- WORK TASK: Line by line, reproduce exactly the beginning of the listing below, ending with the line that contains "Case: volume 40.122 Å^3/atom." and adding nothing.

___
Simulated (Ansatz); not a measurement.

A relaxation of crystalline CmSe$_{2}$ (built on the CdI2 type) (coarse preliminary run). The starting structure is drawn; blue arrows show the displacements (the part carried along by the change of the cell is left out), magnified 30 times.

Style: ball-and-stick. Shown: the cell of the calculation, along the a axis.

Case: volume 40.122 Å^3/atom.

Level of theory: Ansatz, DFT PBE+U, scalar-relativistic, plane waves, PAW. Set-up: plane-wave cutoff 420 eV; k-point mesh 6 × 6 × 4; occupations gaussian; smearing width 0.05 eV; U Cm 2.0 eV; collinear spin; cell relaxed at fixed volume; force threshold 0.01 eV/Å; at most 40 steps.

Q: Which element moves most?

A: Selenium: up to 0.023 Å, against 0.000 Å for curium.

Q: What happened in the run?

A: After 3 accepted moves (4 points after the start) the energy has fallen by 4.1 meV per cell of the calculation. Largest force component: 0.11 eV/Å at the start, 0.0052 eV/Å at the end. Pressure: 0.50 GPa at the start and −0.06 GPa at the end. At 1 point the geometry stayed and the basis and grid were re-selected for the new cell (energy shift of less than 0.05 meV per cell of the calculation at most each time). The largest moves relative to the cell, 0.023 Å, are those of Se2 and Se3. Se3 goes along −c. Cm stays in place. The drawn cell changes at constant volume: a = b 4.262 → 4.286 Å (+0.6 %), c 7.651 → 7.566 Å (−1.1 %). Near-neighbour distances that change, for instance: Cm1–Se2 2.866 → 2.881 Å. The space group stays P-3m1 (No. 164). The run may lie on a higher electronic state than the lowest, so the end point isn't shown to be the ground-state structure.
___

- ANSWER SECTION:
Simulated (Ansatz); not a measurement.

A relaxation of crystalline CmSe$_{2}$ (built on the CdI2 type) (coarse preliminary run). The starting structure is drawn; blue arrows show the displacements (the part carried along by the change of the cell is left out), magnified 30 times.

Style: ball-and-stick. Shown: the cell of the calculation, along the a axis.

Case: volume 40.122 Å^3/atom.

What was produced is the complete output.